■ Activity ■
Reproduce the data in its entirety, exactly as written.

■ Exercise data ■
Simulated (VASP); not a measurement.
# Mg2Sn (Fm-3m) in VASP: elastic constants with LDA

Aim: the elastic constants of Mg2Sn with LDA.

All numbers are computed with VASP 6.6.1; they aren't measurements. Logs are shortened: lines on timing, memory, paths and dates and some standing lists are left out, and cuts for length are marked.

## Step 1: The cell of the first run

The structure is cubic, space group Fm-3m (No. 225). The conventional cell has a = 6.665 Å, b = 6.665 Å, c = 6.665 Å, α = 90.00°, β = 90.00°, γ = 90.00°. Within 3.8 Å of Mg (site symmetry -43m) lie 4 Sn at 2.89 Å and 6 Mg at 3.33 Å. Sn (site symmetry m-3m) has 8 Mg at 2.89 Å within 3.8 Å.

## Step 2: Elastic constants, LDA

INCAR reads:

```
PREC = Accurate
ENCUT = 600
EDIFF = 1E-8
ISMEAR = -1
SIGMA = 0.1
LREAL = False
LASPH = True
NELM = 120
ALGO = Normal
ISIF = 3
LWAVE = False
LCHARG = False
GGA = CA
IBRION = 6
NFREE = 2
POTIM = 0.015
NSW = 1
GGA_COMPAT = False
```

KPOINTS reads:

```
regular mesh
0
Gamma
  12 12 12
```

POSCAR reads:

■ Exercise result ■
Simulated (VASP); not a measurement.
# Mg2Sn (Fm-3m) in VASP: elastic constants with LDA

Aim: the elastic constants of Mg2Sn with LDA.

All numbers are computed with VASP 6.6.1; they aren't measurements. Logs are shortened: lines on timing, memory, paths and dates and some standing lists are left out, and cuts for length are marked.

## Step 1: The cell of the first run

The structure is cubic, space group Fm-3m (No. 225). The conventional cell has a = 6.665 Å, b = 6.665 Å, c = 6.665 Å, α = 90.00°, β = 90.00°, γ = 90.00°. Within 3.8 Å of Mg (site symmetry -43m) lie 4 Sn at 2.89 Å and 6 Mg at 3.33 Å. Sn (site symmetry m-3m) has 8 Mg at 2.89 Å within 3.8 Å.

## Step 2: Elastic constants, LDA

INCAR reads:

```
PREC = Accurate
ENCUT = 600
EDIFF = 1E-8
ISMEAR = -1
SIGMA = 0.1
LREAL = False
LASPH = True
NELM = 120
ALGO = Normal
ISIF = 3
LWAVE = False
LCHARG = False
GGA = CA
IBRION = 6
NFREE = 2
POTIM = 0.015
NSW = 1
GGA_COMPAT = False
```

KPOINTS reads:

```
regular mesh
0
Gamma
  12 12 12
```

POSCAR reads:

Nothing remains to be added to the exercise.